* _Work task_: Repeat exactly, please, the opening lines of the data below, through and including the line where "5.84 | 10.61 |" sits.

□ □ □
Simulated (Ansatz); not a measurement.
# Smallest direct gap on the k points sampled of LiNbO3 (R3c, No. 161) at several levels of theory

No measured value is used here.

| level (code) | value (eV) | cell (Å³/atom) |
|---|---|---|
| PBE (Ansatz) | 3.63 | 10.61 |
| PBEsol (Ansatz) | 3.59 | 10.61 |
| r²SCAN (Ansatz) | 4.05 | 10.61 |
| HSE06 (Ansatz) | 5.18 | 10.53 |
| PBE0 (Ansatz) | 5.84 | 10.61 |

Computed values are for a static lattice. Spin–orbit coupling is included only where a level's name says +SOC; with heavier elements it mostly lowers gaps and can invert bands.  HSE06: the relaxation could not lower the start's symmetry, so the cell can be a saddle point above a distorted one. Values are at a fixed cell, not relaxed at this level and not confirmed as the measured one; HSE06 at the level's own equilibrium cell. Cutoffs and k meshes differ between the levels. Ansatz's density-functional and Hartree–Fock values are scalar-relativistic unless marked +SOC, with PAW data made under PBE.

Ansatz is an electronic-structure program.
□ □ □

* _Solution_:
Simulated (Ansatz); not a measurement.
# Smallest direct gap on the k points sampled of LiNbO3 (R3c, No. 161) at several levels of theory

No measured value is used here.

| level (code) | value (eV) | cell (Å³/atom) |
|---|---|---|
| PBE (Ansatz) | 3.63 | 10.61 |
| PBEsol (Ansatz) | 3.59 | 10.61 |
| r²SCAN (Ansatz) | 4.05 | 10.61 |
| HSE06 (Ansatz) | 5.18 | 10.53 |
| PBE0 (Ansatz) | 5.84 | 10.61 |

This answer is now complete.